-- EXTRACTED INFORMATION --
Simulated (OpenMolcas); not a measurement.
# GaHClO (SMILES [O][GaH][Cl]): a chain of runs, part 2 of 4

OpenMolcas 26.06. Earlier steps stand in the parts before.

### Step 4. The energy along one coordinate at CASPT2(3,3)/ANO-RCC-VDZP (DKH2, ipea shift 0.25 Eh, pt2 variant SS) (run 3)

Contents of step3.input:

-- WORK TASK --
Each entry above must be set down again without alteration.

-- YOUR SOLUTION --
Simulated (OpenMolcas); not a measurement.
# GaHClO (SMILES [O][GaH][Cl]): a chain of runs, part 2 of 4

OpenMolcas 26.06. Earlier steps stand in the parts before.

### Step 4. The energy along one coordinate at CASPT2(3,3)/ANO-RCC-VDZP (DKH2, ipea shift 0.25 Eh, pt2 variant SS) (run 3)

Contents of step3.input:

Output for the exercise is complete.